EXTRACTED ENTRIES: Begin

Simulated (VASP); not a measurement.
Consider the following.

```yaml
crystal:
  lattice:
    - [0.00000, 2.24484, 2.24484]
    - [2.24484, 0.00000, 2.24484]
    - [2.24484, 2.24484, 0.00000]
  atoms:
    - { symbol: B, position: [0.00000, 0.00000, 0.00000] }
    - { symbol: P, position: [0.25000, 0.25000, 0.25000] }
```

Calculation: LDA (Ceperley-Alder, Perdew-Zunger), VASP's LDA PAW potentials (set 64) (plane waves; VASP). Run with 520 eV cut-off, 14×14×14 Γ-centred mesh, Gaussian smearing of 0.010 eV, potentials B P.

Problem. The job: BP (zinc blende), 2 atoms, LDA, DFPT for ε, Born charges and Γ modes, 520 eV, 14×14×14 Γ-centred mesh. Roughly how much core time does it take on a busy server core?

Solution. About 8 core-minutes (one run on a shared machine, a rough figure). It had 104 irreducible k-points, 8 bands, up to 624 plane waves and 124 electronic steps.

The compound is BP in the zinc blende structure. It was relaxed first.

EXTRACTED ENTRIES: End

* _ACTIVITY_:
Everything starting at the line containing "Consider the following." and ending at the line containing "Calculation: LDA (Ceperley-Alder, Perdew-Zunger), VASP's" in the records above should be repeated exactly, and only that.

* _ANSWER SPACE_:
Consider the following.

```yaml
crystal:
  lattice:
    - [0.00000, 2.24484, 2.24484]
    - [2.24484, 0.00000, 2.24484]
    - [2.24484, 2.24484, 0.00000]
  atoms:
    - { symbol: B, position: [0.00000, 0.00000, 0.00000] }
    - { symbol: P, position: [0.25000, 0.25000, 0.25000] }
```

Calculation: LDA (Ceperley-Alder, Perdew-Zunger), VASP's LDA PAW potentials (set 64) (plane waves; VASP). Run with 520 eV cut-off, 14×14×14 Γ-centred mesh, Gaussian smearing of 0.010 eV, potentials B P.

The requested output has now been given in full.